*** MATERIAL PROVIDED ***
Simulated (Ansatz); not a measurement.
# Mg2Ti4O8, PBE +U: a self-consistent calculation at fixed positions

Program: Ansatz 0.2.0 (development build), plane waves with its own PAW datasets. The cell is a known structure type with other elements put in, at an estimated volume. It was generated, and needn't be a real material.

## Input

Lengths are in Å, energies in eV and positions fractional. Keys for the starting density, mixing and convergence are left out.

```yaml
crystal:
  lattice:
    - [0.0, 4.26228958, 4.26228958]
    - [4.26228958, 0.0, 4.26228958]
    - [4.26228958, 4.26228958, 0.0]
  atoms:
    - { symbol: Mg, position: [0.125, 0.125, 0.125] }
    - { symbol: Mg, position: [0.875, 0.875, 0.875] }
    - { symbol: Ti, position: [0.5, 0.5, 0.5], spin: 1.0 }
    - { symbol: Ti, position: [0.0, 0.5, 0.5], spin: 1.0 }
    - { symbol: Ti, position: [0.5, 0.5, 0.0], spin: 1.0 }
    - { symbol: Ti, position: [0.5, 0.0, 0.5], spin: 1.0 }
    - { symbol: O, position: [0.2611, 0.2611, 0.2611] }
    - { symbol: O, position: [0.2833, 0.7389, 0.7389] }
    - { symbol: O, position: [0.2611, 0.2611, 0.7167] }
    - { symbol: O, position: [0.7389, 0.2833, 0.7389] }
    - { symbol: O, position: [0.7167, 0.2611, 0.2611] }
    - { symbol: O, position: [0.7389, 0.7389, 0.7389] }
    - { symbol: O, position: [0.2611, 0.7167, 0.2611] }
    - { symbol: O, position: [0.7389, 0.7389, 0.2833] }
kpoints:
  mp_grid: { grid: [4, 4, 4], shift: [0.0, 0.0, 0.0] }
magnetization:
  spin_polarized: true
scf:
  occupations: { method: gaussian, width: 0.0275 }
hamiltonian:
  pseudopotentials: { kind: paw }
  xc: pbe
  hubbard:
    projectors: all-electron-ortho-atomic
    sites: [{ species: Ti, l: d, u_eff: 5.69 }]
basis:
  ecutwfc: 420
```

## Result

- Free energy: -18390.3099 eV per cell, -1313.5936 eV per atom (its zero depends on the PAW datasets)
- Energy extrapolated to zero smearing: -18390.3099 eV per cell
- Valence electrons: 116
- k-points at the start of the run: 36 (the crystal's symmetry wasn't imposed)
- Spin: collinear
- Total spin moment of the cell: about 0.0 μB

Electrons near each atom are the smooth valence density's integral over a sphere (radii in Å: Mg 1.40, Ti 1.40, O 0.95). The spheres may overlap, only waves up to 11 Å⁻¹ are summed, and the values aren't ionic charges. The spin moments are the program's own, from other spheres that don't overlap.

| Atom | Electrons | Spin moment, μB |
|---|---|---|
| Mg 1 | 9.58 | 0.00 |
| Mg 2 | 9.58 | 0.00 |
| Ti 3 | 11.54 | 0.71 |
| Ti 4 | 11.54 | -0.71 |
*** End of MATERIAL PROVIDED ***

Repeat exactly the lines of the data from the first one through the line with "# Mg2Ti4O8, PBE", both of them included.

Simulated (Ansatz); not a measurement.
# Mg2Ti4O8, PBE +U: a self-consistent calculation at fixed positions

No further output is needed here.